# # # # #

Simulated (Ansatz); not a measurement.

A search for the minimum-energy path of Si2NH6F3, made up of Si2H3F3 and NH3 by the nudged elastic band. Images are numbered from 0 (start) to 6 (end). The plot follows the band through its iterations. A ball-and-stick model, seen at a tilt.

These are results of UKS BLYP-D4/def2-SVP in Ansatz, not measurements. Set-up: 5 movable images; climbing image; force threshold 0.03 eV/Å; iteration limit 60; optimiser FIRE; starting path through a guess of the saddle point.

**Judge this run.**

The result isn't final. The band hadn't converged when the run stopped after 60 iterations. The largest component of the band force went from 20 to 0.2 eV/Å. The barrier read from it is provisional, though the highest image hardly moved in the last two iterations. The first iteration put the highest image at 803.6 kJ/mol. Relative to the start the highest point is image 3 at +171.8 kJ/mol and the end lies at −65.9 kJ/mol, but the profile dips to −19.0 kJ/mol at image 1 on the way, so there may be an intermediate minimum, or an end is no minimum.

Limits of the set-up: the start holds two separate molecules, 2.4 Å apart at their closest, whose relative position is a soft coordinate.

# # # # #

Work order: Every entry must be duplicated exactly as it stands.

Task result:
Simulated (Ansatz); not a measurement.

A search for the minimum-energy path of Si2NH6F3, made up of Si2H3F3 and NH3 by the nudged elastic band. Images are numbered from 0 (start) to 6 (end). The plot follows the band through its iterations. A ball-and-stick model, seen at a tilt.

These are results of UKS BLYP-D4/def2-SVP in Ansatz, not measurements. Set-up: 5 movable images; climbing image; force threshold 0.03 eV/Å; iteration limit 60; optimiser FIRE; starting path through a guess of the saddle point.

**Judge this run.**

The result isn't final. The band hadn't converged when the run stopped after 60 iterations. The largest component of the band force went from 20 to 0.2 eV/Å. The barrier read from it is provisional, though the highest image hardly moved in the last two iterations. The first iteration put the highest image at 803.6 kJ/mol. Relative to the start the highest point is image 3 at +171.8 kJ/mol and the end lies at −65.9 kJ/mol, but the profile dips to −19.0 kJ/mol at image 1 on the way, so there may be an intermediate minimum, or an end is no minimum.

Limits of the set-up: the start holds two separate molecules, 2.4 Å apart at their closest, whose relative position is a soft coordinate.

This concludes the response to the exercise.